»»

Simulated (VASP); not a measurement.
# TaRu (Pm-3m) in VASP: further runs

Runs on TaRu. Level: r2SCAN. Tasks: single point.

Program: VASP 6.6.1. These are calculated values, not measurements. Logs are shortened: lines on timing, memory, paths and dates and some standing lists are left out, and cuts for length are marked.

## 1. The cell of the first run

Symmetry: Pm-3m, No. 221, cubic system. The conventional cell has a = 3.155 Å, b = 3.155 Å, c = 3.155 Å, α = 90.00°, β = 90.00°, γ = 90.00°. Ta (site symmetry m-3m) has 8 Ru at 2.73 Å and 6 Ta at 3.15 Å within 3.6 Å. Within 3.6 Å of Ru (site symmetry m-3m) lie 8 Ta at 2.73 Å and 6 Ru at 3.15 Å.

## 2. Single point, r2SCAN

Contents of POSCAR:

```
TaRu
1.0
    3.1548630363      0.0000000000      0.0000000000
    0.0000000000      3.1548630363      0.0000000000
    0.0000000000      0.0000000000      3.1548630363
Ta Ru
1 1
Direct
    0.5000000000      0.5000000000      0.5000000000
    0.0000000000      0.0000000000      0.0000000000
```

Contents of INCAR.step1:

««

= Assignment =
The answer must be the data above, repeated exactly as it stands.

= Answer space =
Simulated (VASP); not a measurement.
# TaRu (Pm-3m) in VASP: further runs

Runs on TaRu. Level: r2SCAN. Tasks: single point.

Program: VASP 6.6.1. These are calculated values, not measurements. Logs are shortened: lines on timing, memory, paths and dates and some standing lists are left out, and cuts for length are marked.

## 1. The cell of the first run

Symmetry: Pm-3m, No. 221, cubic system. The conventional cell has a = 3.155 Å, b = 3.155 Å, c = 3.155 Å, α = 90.00°, β = 90.00°, γ = 90.00°. Ta (site symmetry m-3m) has 8 Ru at 2.73 Å and 6 Ta at 3.15 Å within 3.6 Å. Within 3.6 Å of Ru (site symmetry m-3m) lie 8 Ta at 2.73 Å and 6 Ru at 3.15 Å.

## 2. Single point, r2SCAN

Contents of POSCAR:

```
TaRu
1.0
    3.1548630363      0.0000000000      0.0000000000
    0.0000000000      3.1548630363      0.0000000000
    0.0000000000      0.0000000000      3.1548630363
Ta Ru
1 1
Direct
    0.5000000000      0.5000000000      0.5000000000
    0.0000000000      0.0000000000      0.0000000000
```

Contents of INCAR.step1:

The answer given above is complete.